-- Opening Marker --

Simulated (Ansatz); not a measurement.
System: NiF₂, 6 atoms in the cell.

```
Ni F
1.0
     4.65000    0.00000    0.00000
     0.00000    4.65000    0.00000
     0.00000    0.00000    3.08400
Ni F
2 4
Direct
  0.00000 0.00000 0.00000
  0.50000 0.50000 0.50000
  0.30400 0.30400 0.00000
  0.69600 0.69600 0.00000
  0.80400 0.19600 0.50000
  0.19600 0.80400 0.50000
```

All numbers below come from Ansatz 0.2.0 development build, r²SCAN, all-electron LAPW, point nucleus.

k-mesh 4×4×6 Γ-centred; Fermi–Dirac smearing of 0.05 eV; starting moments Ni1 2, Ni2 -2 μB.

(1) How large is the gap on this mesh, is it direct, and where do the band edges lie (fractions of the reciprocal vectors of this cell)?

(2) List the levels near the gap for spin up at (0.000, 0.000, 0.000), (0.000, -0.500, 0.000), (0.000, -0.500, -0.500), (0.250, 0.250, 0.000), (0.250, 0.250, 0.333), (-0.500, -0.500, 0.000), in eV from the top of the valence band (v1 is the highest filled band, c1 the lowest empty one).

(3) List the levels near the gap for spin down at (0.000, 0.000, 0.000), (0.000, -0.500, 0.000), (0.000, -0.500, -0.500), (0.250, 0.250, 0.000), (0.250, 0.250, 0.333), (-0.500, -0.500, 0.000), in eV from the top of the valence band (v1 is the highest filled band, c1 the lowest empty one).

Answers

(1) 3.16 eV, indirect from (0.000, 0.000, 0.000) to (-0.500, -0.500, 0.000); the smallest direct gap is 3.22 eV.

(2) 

-- Closing Marker --

- _TASK ITEM_
Your answer must consist solely of the lines above between the line holding "(3) List the" and the line holding "(1) 3.16 eV, indirect", inclusive, copied exactly.

- _EXERCISE OUTPUT_
(3) List the levels near the gap for spin down at (0.000, 0.000, 0.000), (0.000, -0.500, 0.000), (0.000, -0.500, -0.500), (0.250, 0.250, 0.000), (0.250, 0.250, 0.333), (-0.500, -0.500, 0.000), in eV from the top of the valence band (v1 is the highest filled band, c1 the lowest empty one).

Answers

(1) 3.16 eV, indirect from (0.000, 0.000, 0.000) to (-0.500, -0.500, 0.000); the smallest direct gap is 3.22 eV.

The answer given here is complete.